**Activity**
Print exactly those lines that run from the beginning of the data to the line bearing "Predominance diagram of", inclusive.

**Dataset content**
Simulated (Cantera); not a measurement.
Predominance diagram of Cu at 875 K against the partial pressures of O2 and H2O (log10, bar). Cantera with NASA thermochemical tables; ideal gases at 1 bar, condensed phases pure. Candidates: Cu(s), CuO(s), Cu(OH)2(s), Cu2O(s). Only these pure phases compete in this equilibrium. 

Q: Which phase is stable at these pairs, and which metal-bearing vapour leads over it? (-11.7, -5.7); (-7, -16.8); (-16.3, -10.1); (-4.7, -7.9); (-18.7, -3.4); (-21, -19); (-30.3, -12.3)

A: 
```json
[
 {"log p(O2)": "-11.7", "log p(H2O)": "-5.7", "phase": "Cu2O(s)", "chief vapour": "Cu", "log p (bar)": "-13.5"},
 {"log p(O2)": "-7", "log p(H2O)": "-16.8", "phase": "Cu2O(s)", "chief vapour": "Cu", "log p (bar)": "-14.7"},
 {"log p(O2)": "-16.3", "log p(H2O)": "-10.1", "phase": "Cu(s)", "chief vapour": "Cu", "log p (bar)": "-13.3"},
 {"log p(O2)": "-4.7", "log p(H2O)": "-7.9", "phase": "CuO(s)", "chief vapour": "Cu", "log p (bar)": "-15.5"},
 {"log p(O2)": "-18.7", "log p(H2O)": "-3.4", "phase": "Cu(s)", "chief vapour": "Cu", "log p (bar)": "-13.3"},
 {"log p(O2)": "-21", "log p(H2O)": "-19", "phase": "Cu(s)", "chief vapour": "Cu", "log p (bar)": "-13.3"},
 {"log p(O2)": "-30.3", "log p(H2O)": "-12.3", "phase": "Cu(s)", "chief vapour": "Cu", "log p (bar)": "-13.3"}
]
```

**Response box**
Simulated (Cantera); not a measurement.
Predominance diagram of Cu at 875 K against the partial pressures of O2 and H2O (log10, bar). Cantera with NASA thermochemical tables; ideal gases at 1 bar, condensed phases pure. Candidates: Cu(s), CuO(s), Cu(OH)2(s), Cu2O(s). Only these pure phases compete in this equilibrium. 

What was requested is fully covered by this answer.